● **REQUIRED ACTION**:
Your task is to transcribe the material that follows, line by line and exactly.

--- SUPPLIED MATERIAL Enclosed Below ---

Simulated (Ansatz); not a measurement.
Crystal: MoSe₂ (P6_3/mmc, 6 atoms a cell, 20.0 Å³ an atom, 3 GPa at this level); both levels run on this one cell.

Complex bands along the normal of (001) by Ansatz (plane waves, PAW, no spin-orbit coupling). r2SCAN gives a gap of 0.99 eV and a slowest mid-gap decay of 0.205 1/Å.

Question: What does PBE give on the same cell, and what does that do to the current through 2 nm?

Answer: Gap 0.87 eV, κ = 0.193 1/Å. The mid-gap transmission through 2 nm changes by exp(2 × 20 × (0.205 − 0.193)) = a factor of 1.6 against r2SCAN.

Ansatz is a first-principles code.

--- End of Enclosed SUPPLIED MATERIAL ---

● **YOUR SOLUTION**:
Simulated (Ansatz); not a measurement.
Crystal: MoSe₂ (P6_3/mmc, 6 atoms a cell, 20.0 Å³ an atom, 3 GPa at this level); both levels run on this one cell.

Complex bands along the normal of (001) by Ansatz (plane waves, PAW, no spin-orbit coupling). r2SCAN gives a gap of 0.99 eV and a slowest mid-gap decay of 0.205 1/Å.

Question: What does PBE give on the same cell, and what does that do to the current through 2 nm?

Answer: Gap 0.87 eV, κ = 0.193 1/Å. The mid-gap transmission through 2 nm changes by exp(2 × 20 × (0.205 − 0.193)) = a factor of 1.6 against r2SCAN.

Ansatz is a first-principles code.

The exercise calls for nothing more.